▶ Information given
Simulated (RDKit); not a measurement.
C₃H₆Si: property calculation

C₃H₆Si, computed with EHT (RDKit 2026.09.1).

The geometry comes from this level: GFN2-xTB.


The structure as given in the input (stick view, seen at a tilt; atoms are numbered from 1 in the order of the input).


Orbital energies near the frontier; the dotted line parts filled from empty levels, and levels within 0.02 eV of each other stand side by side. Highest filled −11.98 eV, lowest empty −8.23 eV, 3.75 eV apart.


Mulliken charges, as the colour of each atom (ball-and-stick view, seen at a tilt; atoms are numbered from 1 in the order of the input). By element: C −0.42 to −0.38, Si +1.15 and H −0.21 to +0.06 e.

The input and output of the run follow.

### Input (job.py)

▶ Work task
Only the lines from the beginning of the data above through the line containing "The input and output of the run follow." should be repeated, exactly as they appear.

▶ Answer area
Simulated (RDKit); not a measurement.
C₃H₆Si: property calculation

C₃H₆Si, computed with EHT (RDKit 2026.09.1).

The geometry comes from this level: GFN2-xTB.


The structure as given in the input (stick view, seen at a tilt; atoms are numbered from 1 in the order of the input).


Orbital energies near the frontier; the dotted line parts filled from empty levels, and levels within 0.02 eV of each other stand side by side. Highest filled −11.98 eV, lowest empty −8.23 eV, 3.75 eV apart.


Mulliken charges, as the colour of each atom (ball-and-stick view, seen at a tilt; atoms are numbered from 1 in the order of the input). By element: C −0.42 to −0.38, Si +1.15 and H −0.21 to +0.06 e.

The input and output of the run follow.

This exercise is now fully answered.